........

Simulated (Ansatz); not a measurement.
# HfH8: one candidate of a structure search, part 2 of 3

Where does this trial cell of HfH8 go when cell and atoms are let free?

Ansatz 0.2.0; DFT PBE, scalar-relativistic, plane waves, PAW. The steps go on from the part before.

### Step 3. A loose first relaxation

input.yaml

........

● Assignment
The complete listing is needed again, with each line reproduced exactly.

● Written response
Simulated (Ansatz); not a measurement.
# HfH8: one candidate of a structure search, part 2 of 3

Where does this trial cell of HfH8 go when cell and atoms are let free?

Ansatz 0.2.0; DFT PBE, scalar-relativistic, plane waves, PAW. The steps go on from the part before.

### Step 3. A loose first relaxation

input.yaml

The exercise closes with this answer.